__Assignment__:
Each line of the data must be copied exactly.

__Supplied records__:
################

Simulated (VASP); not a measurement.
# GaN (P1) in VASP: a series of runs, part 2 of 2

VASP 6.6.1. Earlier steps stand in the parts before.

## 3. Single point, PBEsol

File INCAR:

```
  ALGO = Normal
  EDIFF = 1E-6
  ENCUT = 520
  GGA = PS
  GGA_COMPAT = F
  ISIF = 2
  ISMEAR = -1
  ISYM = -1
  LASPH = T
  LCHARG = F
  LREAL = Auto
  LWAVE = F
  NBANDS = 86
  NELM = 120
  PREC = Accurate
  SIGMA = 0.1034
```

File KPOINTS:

################

__Response__:
Simulated (VASP); not a measurement.
# GaN (P1) in VASP: a series of runs, part 2 of 2

VASP 6.6.1. Earlier steps stand in the parts before.

## 3. Single point, PBEsol

File INCAR:

```
  ALGO = Normal
  EDIFF = 1E-6
  ENCUT = 520
  GGA = PS
  GGA_COMPAT = F
  ISIF = 2
  ISMEAR = -1
  ISYM = -1
  LASPH = T
  LCHARG = F
  LREAL = Auto
  LWAVE = F
  NBANDS = 86
  NELM = 120
  PREC = Accurate
  SIGMA = 0.1034
```

File KPOINTS:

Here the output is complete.